* [EXERCISE]
What is needed here is a word-for-word copy of all the entries below.

*** DATASET EXTRACT Section Begins ***
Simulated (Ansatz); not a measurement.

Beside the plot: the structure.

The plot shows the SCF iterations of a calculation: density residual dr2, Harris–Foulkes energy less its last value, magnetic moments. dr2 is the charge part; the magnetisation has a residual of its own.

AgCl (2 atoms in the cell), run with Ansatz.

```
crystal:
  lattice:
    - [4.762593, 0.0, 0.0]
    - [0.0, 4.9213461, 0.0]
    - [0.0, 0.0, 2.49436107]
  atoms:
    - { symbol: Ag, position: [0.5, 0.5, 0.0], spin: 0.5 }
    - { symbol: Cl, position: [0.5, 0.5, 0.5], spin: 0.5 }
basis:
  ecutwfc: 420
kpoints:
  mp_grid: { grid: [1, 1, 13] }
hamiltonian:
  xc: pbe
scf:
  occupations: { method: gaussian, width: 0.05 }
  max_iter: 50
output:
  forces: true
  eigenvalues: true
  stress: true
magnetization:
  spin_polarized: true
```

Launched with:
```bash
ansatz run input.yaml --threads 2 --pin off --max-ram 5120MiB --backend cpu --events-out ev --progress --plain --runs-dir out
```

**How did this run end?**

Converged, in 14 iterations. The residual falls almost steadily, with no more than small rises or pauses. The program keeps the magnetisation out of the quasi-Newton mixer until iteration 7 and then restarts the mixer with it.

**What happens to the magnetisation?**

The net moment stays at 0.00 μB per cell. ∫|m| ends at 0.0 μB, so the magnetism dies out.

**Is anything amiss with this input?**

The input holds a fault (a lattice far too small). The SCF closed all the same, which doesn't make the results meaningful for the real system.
*** DATASET EXTRACT Section Ends ***

* [TASK SOLUTION]
Simulated (Ansatz); not a measurement.

Beside the plot: the structure.

The plot shows the SCF iterations of a calculation: density residual dr2, Harris–Foulkes energy less its last value, magnetic moments. dr2 is the charge part; the magnetisation has a residual of its own.

AgCl (2 atoms in the cell), run with Ansatz.

```
crystal:
  lattice:
    - [4.762593, 0.0, 0.0]
    - [0.0, 4.9213461, 0.0]
    - [0.0, 0.0, 2.49436107]
  atoms:
    - { symbol: Ag, position: [0.5, 0.5, 0.0], spin: 0.5 }
    - { symbol: Cl, position: [0.5, 0.5, 0.5], spin: 0.5 }
basis:
  ecutwfc: 420
kpoints:
  mp_grid: { grid: [1, 1, 13] }
hamiltonian:
  xc: pbe
scf:
  occupations: { method: gaussian, width: 0.05 }
  max_iter: 50
output:
  forces: true
  eigenvalues: true
  stress: true
magnetization:
  spin_polarized: true
```

Launched with:
```bash
ansatz run input.yaml --threads 2 --pin off --max-ram 5120MiB --backend cpu --events-out ev --progress --plain --runs-dir out
```

**How did this run end?**

Converged, in 14 iterations. The residual falls almost steadily, with no more than small rises or pauses. The program keeps the magnetisation out of the quasi-Newton mixer until iteration 7 and then restarts the mixer with it.

**What happens to the magnetisation?**

The net moment stays at 0.00 μB per cell. ∫|m| ends at 0.0 μB, so the magnetism dies out.

**Is anything amiss with this input?**

The input holds a fault (a lattice far too small). The SCF closed all the same, which doesn't make the results meaningful for the real system.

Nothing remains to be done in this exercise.